▶ **ACTION ITEM**: Start at the line with "41 electrons) |" in the records below, stop at the line with "The ion sits", and return every line in that span exactly, the two end lines included.

▶ **EXTRACTED RECORDS**:
● ● ● ● ● ● ●
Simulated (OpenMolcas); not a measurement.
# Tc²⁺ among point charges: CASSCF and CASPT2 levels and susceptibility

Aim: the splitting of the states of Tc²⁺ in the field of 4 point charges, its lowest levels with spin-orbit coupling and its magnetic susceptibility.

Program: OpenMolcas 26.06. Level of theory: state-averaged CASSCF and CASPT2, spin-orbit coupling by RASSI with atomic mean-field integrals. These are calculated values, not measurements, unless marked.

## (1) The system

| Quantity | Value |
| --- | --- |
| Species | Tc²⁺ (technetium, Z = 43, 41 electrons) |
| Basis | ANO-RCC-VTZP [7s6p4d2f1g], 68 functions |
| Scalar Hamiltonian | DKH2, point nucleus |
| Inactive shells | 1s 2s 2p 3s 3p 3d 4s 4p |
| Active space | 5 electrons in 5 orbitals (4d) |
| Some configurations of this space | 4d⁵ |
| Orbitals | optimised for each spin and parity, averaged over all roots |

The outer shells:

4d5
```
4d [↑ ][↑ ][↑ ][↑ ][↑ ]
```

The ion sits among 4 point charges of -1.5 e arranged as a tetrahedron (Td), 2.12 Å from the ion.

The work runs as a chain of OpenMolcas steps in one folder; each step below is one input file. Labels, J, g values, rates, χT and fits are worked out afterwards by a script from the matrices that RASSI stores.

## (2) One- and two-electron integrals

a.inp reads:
● ● ● ● ● ● ●

▶ **RESULT**:
| Species | Tc²⁺ (technetium, Z = 43, 41 electrons) |
| Basis | ANO-RCC-VTZP [7s6p4d2f1g], 68 functions |
| Scalar Hamiltonian | DKH2, point nucleus |
| Inactive shells | 1s 2s 2p 3s 3p 3d 4s 4p |
| Active space | 5 electrons in 5 orbitals (4d) |
| Some configurations of this space | 4d⁵ |
| Orbitals | optimised for each spin and parity, averaged over all roots |

The outer shells:

4d5
```
4d [↑ ][↑ ][↑ ][↑ ][↑ ]
```

The ion sits among 4 point charges of -1.5 e arranged as a tetrahedron (Td), 2.12 Å from the ion.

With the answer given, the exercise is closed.